Brief
Please give back, word for word, each line from the start of the entries through the one in which "One launch serves" is found.

[Data]

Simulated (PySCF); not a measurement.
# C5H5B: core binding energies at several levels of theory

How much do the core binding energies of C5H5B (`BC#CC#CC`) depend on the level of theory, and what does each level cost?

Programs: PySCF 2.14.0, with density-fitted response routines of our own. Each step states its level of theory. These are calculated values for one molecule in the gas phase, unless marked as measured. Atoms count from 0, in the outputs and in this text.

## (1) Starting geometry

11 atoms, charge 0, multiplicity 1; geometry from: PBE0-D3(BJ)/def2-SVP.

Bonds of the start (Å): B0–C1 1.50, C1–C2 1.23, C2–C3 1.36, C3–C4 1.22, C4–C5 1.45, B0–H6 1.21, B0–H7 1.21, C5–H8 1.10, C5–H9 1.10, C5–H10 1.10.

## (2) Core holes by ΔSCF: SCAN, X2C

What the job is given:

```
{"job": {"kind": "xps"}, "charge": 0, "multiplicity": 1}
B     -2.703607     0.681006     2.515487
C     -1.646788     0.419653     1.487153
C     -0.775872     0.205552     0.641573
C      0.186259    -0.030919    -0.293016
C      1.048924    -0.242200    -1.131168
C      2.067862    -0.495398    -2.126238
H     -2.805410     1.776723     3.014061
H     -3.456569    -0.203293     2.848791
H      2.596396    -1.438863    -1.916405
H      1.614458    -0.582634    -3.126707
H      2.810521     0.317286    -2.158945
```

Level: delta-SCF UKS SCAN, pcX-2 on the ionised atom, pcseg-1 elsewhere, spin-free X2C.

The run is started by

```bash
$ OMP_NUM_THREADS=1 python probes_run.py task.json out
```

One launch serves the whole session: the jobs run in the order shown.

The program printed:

[/Data]

Written solution
Simulated (PySCF); not a measurement.
# C5H5B: core binding energies at several levels of theory

How much do the core binding energies of C5H5B (`BC#CC#CC`) depend on the level of theory, and what does each level cost?

Programs: PySCF 2.14.0, with density-fitted response routines of our own. Each step states its level of theory. These are calculated values for one molecule in the gas phase, unless marked as measured. Atoms count from 0, in the outputs and in this text.

## (1) Starting geometry

11 atoms, charge 0, multiplicity 1; geometry from: PBE0-D3(BJ)/def2-SVP.

Bonds of the start (Å): B0–C1 1.50, C1–C2 1.23, C2–C3 1.36, C3–C4 1.22, C4–C5 1.45, B0–H6 1.21, B0–H7 1.21, C5–H8 1.10, C5–H9 1.10, C5–H10 1.10.

## (2) Core holes by ΔSCF: SCAN, X2C

What the job is given:

```
{"job": {"kind": "xps"}, "charge": 0, "multiplicity": 1}
B     -2.703607     0.681006     2.515487
C     -1.646788     0.419653     1.487153
C     -0.775872     0.205552     0.641573
C      0.186259    -0.030919    -0.293016
C      1.048924    -0.242200    -1.131168
C      2.067862    -0.495398    -2.126238
H     -2.805410     1.776723     3.014061
H     -3.456569    -0.203293     2.848791
H      2.596396    -1.438863    -1.916405
H      1.614458    -0.582634    -3.126707
H      2.810521     0.317286    -2.158945
```

Level: delta-SCF UKS SCAN, pcX-2 on the ionised atom, pcseg-1 elsewhere, spin-free X2C.

The run is started by

```bash
$ OMP_NUM_THREADS=1 python probes_run.py task.json out
```

One launch serves the whole session: the jobs run in the order shown.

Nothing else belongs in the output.